* [ACTION ITEM]
Return, word for word, only the lines of the data below that lie between the line with "Calculated with Quantum" and the line with "## Step 1: The starting structure", those two lines included.

* [DATASET RECORDS]
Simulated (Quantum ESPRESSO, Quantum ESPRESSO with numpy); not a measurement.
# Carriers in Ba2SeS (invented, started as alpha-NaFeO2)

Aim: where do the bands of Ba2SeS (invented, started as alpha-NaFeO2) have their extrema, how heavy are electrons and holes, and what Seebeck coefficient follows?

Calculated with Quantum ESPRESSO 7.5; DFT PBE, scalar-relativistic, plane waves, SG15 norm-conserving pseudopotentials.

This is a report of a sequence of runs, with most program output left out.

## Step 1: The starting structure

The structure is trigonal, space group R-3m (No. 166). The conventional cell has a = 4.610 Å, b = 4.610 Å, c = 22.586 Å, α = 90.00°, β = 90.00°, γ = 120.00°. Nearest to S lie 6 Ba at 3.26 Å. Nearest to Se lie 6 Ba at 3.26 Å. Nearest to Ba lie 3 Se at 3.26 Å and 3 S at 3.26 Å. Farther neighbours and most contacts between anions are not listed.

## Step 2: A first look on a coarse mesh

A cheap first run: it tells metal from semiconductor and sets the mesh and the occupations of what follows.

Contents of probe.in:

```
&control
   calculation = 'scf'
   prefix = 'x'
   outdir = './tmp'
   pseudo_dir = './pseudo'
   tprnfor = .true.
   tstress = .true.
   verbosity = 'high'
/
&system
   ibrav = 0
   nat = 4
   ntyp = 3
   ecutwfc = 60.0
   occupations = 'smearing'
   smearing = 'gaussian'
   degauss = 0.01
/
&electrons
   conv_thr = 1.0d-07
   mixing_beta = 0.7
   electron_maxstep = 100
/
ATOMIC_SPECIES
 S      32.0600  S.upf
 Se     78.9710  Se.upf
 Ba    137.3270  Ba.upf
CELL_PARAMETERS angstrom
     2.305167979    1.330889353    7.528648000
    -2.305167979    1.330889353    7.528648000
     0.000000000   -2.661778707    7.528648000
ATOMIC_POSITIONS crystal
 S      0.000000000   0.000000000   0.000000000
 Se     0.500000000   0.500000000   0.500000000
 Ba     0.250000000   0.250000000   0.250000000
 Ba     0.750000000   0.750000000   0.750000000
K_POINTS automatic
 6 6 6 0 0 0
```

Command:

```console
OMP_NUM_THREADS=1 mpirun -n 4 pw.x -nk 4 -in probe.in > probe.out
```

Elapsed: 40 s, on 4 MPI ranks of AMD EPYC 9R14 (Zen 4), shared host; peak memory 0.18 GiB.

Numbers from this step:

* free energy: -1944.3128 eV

* [REPLY]
Calculated with Quantum ESPRESSO 7.5; DFT PBE, scalar-relativistic, plane waves, SG15 norm-conserving pseudopotentials.

This is a report of a sequence of runs, with most program output left out.

## Step 1: The starting structure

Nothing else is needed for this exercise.